⁂

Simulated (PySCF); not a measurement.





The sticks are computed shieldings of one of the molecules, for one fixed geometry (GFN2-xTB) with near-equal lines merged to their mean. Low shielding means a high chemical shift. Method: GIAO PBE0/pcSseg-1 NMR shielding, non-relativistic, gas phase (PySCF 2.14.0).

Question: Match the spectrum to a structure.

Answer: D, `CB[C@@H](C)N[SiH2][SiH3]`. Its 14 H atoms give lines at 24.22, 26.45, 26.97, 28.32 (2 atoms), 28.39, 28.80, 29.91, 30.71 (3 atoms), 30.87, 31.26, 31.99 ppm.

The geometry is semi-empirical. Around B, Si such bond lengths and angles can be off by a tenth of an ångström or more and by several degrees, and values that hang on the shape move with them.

⁂

Action item: Output each entry once again, exactly as shown above.

Exercise solution:
Simulated (PySCF); not a measurement.





The sticks are computed shieldings of one of the molecules, for one fixed geometry (GFN2-xTB) with near-equal lines merged to their mean. Low shielding means a high chemical shift. Method: GIAO PBE0/pcSseg-1 NMR shielding, non-relativistic, gas phase (PySCF 2.14.0).

Question: Match the spectrum to a structure.

Answer: D, `CB[C@@H](C)N[SiH2][SiH3]`. Its 14 H atoms give lines at 24.22, 26.45, 26.97, 28.32 (2 atoms), 28.39, 28.80, 29.91, 30.71 (3 atoms), 30.87, 31.26, 31.99 ppm.

The geometry is semi-empirical. Around B, Si such bond lengths and angles can be off by a tenth of an ångström or more and by several degrees, and values that hang on the shape move with them.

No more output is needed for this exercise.